▶ [WORK ORDER] The data below needs to be returned exactly, line for line.

▶ [DATA EXCERPTS]
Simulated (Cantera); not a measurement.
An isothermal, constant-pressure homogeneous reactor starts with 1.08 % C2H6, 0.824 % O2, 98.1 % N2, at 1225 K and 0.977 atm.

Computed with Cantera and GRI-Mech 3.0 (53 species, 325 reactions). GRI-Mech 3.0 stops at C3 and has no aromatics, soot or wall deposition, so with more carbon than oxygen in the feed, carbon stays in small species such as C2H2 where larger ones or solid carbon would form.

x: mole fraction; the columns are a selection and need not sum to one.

▶ [WORKED SOLUTION]
Simulated (Cantera); not a measurement.
An isothermal, constant-pressure homogeneous reactor starts with 1.08 % C2H6, 0.824 % O2, 98.1 % N2, at 1225 K and 0.977 atm.

Computed with Cantera and GRI-Mech 3.0 (53 species, 325 reactions). GRI-Mech 3.0 stops at C3 and has no aromatics, soot or wall deposition, so with more carbon than oxygen in the feed, carbon stays in small species such as C2H2 where larger ones or solid carbon would form.

x: mole fraction; the columns are a selection and need not sum to one.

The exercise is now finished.